EXERCISE → Produce a perfect copy of the listing, matching each line.

GIVEN ENTRIES →
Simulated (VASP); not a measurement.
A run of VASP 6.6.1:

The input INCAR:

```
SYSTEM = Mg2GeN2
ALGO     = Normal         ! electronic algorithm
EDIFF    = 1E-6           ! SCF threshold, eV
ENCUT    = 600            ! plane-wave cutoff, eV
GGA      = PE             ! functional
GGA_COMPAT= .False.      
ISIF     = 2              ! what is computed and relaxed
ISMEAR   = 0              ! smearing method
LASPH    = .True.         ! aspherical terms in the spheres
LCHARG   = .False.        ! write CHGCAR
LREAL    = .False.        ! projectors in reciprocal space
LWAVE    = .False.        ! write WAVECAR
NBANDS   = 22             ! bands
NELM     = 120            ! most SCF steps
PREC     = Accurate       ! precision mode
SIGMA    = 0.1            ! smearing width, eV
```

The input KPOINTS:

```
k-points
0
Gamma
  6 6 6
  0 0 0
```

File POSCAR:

TASK RESPONSE →
Simulated (VASP); not a measurement.
A run of VASP 6.6.1:

The input INCAR:

```
SYSTEM = Mg2GeN2
ALGO     = Normal         ! electronic algorithm
EDIFF    = 1E-6           ! SCF threshold, eV
ENCUT    = 600            ! plane-wave cutoff, eV
GGA      = PE             ! functional
GGA_COMPAT= .False.      
ISIF     = 2              ! what is computed and relaxed
ISMEAR   = 0              ! smearing method
LASPH    = .True.         ! aspherical terms in the spheres
LCHARG   = .False.        ! write CHGCAR
LREAL    = .False.        ! projectors in reciprocal space
LWAVE    = .False.        ! write WAVECAR
NBANDS   = 22             ! bands
NELM     = 120            ! most SCF steps
PREC     = Accurate       ! precision mode
SIGMA    = 0.1            ! smearing width, eV
```

The input KPOINTS:

```
k-points
0
Gamma
  6 6 6
  0 0 0
```

File POSCAR:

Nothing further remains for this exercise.